- Work item: Exactly reproduce each line of the listing that follows.

/---

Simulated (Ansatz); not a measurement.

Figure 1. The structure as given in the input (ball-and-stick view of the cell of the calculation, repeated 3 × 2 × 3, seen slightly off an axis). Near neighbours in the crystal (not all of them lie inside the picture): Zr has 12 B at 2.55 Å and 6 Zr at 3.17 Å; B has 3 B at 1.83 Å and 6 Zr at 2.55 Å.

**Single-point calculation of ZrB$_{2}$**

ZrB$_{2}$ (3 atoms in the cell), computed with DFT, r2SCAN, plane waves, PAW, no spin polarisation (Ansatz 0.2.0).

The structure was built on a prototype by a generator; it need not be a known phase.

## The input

\---

- Problem solution:
Simulated (Ansatz); not a measurement.

Figure 1. The structure as given in the input (ball-and-stick view of the cell of the calculation, repeated 3 × 2 × 3, seen slightly off an axis). Near neighbours in the crystal (not all of them lie inside the picture): Zr has 12 B at 2.55 Å and 6 Zr at 3.17 Å; B has 3 B at 1.83 Å and 6 Zr at 2.55 Å.

**Single-point calculation of ZrB$_{2}$**

ZrB$_{2}$ (3 atoms in the cell), computed with DFT, r2SCAN, plane waves, PAW, no spin polarisation (Ansatz 0.2.0).

The structure was built on a prototype by a generator; it need not be a known phase.

## The input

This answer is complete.